### ASSIGNED TASK
Repeat verbatim, and only, the lines of the data below, beginning at the line that contains "2 | 14.95 |" and stopping after the line that contains "Long-wave Fourier components".

### PROVIDED INFORMATION
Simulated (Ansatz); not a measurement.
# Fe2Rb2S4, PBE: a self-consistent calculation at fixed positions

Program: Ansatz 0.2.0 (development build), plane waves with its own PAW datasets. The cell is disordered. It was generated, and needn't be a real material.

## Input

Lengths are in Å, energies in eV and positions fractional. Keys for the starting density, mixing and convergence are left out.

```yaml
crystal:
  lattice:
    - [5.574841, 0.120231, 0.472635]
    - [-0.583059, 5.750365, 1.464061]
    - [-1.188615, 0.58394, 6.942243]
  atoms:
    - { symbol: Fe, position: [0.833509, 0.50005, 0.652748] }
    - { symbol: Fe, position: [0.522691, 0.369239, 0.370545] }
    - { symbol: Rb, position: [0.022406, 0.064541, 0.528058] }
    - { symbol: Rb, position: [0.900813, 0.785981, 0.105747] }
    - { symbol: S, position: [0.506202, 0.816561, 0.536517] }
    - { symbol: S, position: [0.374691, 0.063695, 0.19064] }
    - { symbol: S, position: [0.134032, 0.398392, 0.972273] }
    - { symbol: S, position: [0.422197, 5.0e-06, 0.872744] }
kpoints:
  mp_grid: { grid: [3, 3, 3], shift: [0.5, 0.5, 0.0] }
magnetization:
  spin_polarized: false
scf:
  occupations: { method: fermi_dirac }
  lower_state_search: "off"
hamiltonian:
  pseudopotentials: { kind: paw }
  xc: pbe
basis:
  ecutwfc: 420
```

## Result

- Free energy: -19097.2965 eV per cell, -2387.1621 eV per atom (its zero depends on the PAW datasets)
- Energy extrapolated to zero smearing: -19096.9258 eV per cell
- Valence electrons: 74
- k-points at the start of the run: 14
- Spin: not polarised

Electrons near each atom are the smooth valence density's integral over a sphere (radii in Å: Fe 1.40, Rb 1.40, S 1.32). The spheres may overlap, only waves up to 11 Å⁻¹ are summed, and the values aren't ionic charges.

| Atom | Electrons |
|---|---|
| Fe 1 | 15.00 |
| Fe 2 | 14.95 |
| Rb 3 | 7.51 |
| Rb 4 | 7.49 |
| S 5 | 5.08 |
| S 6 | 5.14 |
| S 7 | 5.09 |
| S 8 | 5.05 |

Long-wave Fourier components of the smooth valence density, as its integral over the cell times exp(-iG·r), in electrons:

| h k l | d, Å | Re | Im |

### ANSWER BOX
| Fe 2 | 14.95 |
| Rb 3 | 7.51 |
| Rb 4 | 7.49 |
| S 5 | 5.08 |
| S 6 | 5.14 |
| S 7 | 5.09 |
| S 8 | 5.05 |

Long-wave Fourier components of the smooth valence density, as its integral over the cell times exp(-iG·r), in electrons:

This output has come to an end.